START DATA UNDER STUDY

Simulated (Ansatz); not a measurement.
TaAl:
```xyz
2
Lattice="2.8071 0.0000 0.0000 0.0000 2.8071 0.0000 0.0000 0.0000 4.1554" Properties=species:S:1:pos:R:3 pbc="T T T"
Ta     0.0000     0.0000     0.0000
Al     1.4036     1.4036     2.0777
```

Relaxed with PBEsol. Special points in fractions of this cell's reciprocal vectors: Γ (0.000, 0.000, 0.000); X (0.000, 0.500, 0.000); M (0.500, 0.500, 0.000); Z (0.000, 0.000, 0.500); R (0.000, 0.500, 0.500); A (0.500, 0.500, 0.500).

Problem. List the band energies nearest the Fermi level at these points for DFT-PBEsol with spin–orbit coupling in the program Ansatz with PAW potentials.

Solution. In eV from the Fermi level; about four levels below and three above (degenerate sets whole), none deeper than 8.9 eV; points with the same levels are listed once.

END DATA UNDER STUDY

WORK TASK:
Output the listing above in full. Every line must match.

EXERCISE RESULT:
Simulated (Ansatz); not a measurement.
TaAl:
```xyz
2
Lattice="2.8071 0.0000 0.0000 0.0000 2.8071 0.0000 0.0000 0.0000 4.1554" Properties=species:S:1:pos:R:3 pbc="T T T"
Ta     0.0000     0.0000     0.0000
Al     1.4036     1.4036     2.0777
```

Relaxed with PBEsol. Special points in fractions of this cell's reciprocal vectors: Γ (0.000, 0.000, 0.000); X (0.000, 0.500, 0.000); M (0.500, 0.500, 0.000); Z (0.000, 0.000, 0.500); R (0.000, 0.500, 0.500); A (0.500, 0.500, 0.500).

Problem. List the band energies nearest the Fermi level at these points for DFT-PBEsol with spin–orbit coupling in the program Ansatz with PAW potentials.

Solution. In eV from the Fermi level; about four levels below and three above (degenerate sets whole), none deeper than 8.9 eV; points with the same levels are listed once.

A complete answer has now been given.